The data Block Start

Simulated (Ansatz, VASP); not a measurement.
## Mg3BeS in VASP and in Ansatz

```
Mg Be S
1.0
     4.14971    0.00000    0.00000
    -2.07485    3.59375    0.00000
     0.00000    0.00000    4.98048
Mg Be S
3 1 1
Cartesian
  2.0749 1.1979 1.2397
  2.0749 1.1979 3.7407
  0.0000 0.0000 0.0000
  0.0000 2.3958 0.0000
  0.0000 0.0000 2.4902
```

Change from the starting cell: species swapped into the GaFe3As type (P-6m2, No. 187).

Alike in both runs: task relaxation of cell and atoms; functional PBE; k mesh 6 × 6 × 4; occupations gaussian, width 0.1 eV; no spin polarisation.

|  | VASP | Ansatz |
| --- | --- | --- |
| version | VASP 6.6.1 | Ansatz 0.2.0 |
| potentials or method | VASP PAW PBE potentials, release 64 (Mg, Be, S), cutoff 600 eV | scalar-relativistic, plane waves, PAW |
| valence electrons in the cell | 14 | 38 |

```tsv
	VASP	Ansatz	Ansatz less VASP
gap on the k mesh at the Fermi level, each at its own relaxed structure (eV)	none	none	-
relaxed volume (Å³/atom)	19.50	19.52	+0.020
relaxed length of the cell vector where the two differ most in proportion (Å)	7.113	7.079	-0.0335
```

The data Block End

Required action:
Only the lines from the beginning of the material to the line containing "Change from the" should be echoed, verbatim and in full.

Task response:
Simulated (Ansatz, VASP); not a measurement.
## Mg3BeS in VASP and in Ansatz

```
Mg Be S
1.0
     4.14971    0.00000    0.00000
    -2.07485    3.59375    0.00000
     0.00000    0.00000    4.98048
Mg Be S
3 1 1
Cartesian
  2.0749 1.1979 1.2397
  2.0749 1.1979 3.7407
  0.0000 0.0000 0.0000
  0.0000 2.3958 0.0000
  0.0000 0.0000 2.4902
```

Change from the starting cell: species swapped into the GaFe3As type (P-6m2, No. 187).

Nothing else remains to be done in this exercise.